> **Data section**
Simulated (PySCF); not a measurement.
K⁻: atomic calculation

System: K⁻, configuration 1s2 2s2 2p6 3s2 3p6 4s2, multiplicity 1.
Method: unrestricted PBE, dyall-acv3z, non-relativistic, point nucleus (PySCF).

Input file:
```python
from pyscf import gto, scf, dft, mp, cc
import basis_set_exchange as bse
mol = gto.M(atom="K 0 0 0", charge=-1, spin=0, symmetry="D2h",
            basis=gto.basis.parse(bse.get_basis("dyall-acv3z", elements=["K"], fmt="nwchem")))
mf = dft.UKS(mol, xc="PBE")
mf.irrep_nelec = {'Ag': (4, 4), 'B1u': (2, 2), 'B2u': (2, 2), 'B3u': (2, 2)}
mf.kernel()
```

> **Work instruction**
Retype all of the entries exactly, please.

> **Written response**
Simulated (PySCF); not a measurement.
K⁻: atomic calculation

System: K⁻, configuration 1s2 2s2 2p6 3s2 3p6 4s2, multiplicity 1.
Method: unrestricted PBE, dyall-acv3z, non-relativistic, point nucleus (PySCF).

Input file:
```python
from pyscf import gto, scf, dft, mp, cc
import basis_set_exchange as bse
mol = gto.M(atom="K 0 0 0", charge=-1, spin=0, symmetry="D2h",
            basis=gto.basis.parse(bse.get_basis("dyall-acv3z", elements=["K"], fmt="nwchem")))
mf = dft.UKS(mol, xc="PBE")
mf.irrep_nelec = {'Ag': (4, 4), 'B1u': (2, 2), 'B2u': (2, 2), 'B3u': (2, 2)}
mf.kernel()
```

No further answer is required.